## Data
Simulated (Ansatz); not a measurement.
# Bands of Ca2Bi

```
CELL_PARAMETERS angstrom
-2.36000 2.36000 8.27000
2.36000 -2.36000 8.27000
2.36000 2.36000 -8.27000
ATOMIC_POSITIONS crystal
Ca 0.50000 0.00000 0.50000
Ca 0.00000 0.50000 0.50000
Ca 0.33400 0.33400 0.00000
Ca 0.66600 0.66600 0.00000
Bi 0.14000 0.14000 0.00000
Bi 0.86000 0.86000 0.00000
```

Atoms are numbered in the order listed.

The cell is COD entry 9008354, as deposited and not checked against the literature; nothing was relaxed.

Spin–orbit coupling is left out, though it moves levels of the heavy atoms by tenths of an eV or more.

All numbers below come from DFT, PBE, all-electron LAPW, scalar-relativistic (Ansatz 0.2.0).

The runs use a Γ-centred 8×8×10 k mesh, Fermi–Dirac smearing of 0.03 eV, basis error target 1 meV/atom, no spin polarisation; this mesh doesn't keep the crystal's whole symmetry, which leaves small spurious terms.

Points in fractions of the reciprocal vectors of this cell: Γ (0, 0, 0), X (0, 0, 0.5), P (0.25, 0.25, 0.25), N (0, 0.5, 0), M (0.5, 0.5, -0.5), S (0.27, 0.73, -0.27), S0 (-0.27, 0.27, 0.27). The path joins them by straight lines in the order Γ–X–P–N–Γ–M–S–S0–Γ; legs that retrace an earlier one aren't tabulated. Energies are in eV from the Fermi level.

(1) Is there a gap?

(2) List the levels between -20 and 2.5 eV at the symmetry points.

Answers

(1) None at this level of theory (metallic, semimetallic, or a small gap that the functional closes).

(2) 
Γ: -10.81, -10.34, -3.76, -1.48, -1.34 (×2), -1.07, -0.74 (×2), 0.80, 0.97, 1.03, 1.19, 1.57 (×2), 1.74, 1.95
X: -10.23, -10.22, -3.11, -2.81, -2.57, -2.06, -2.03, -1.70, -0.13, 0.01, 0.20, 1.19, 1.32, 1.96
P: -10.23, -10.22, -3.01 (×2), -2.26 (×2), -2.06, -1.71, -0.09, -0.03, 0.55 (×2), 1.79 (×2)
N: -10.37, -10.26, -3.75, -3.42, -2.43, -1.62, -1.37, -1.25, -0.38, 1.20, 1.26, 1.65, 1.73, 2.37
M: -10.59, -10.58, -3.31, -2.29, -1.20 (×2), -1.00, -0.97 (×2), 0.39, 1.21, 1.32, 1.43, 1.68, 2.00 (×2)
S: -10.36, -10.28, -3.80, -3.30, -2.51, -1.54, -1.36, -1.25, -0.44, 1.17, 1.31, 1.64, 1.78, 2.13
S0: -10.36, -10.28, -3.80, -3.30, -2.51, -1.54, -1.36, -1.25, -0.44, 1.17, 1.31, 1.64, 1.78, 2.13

## Work order
Start at the first line of the entries above. Set down each line exactly through the one with "The runs use", and stop there.

## Your solution
Simulated (Ansatz); not a measurement.
# Bands of Ca2Bi

```
CELL_PARAMETERS angstrom
-2.36000 2.36000 8.27000
2.36000 -2.36000 8.27000
2.36000 2.36000 -8.27000
ATOMIC_POSITIONS crystal
Ca 0.50000 0.00000 0.50000
Ca 0.00000 0.50000 0.50000
Ca 0.33400 0.33400 0.00000
Ca 0.66600 0.66600 0.00000
Bi 0.14000 0.14000 0.00000
Bi 0.86000 0.86000 0.00000
```

Atoms are numbered in the order listed.

The cell is COD entry 9008354, as deposited and not checked against the literature; nothing was relaxed.

Spin–orbit coupling is left out, though it moves levels of the heavy atoms by tenths of an eV or more.

All numbers below come from DFT, PBE, all-electron LAPW, scalar-relativistic (Ansatz 0.2.0).

The runs use a Γ-centred 8×8×10 k mesh, Fermi–Dirac smearing of 0.03 eV, basis error target 1 meV/atom, no spin polarisation; this mesh doesn't keep the crystal's whole symmetry, which leaves small spurious terms.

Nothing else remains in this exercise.